= ENTRIES SHOWN =
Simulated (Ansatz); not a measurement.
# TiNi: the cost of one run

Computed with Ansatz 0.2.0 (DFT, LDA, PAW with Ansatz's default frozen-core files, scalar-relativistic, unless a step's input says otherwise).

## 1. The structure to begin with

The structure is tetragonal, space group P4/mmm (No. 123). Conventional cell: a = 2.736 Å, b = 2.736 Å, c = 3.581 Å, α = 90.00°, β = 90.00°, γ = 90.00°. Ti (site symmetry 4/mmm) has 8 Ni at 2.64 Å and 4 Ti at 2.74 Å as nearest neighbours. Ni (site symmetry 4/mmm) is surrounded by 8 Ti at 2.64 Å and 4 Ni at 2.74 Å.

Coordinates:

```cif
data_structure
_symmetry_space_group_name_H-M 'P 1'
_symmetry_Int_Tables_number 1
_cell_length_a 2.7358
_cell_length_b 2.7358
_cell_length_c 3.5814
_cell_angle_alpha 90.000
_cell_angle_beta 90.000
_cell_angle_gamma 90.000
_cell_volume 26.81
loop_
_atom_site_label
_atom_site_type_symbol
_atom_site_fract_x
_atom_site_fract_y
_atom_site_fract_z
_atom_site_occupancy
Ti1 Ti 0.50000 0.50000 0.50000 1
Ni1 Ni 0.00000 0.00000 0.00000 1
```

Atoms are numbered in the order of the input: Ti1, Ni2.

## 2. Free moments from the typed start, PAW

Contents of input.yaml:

= REQUIRED ACTION =
Retype the complete listing exactly.

= WRITTEN REPLY =
Simulated (Ansatz); not a measurement.
# TiNi: the cost of one run

Computed with Ansatz 0.2.0 (DFT, LDA, PAW with Ansatz's default frozen-core files, scalar-relativistic, unless a step's input says otherwise).

## 1. The structure to begin with

The structure is tetragonal, space group P4/mmm (No. 123). Conventional cell: a = 2.736 Å, b = 2.736 Å, c = 3.581 Å, α = 90.00°, β = 90.00°, γ = 90.00°. Ti (site symmetry 4/mmm) has 8 Ni at 2.64 Å and 4 Ti at 2.74 Å as nearest neighbours. Ni (site symmetry 4/mmm) is surrounded by 8 Ti at 2.64 Å and 4 Ni at 2.74 Å.

Coordinates:

```cif
data_structure
_symmetry_space_group_name_H-M 'P 1'
_symmetry_Int_Tables_number 1
_cell_length_a 2.7358
_cell_length_b 2.7358
_cell_length_c 3.5814
_cell_angle_alpha 90.000
_cell_angle_beta 90.000
_cell_angle_gamma 90.000
_cell_volume 26.81
loop_
_atom_site_label
_atom_site_type_symbol
_atom_site_fract_x
_atom_site_fract_y
_atom_site_fract_z
_atom_site_occupancy
Ti1 Ti 0.50000 0.50000 0.50000 1
Ni1 Ni 0.00000 0.00000 0.00000 1
```

Atoms are numbered in the order of the input: Ti1, Ni2.

## 2. Free moments from the typed start, PAW

Contents of input.yaml:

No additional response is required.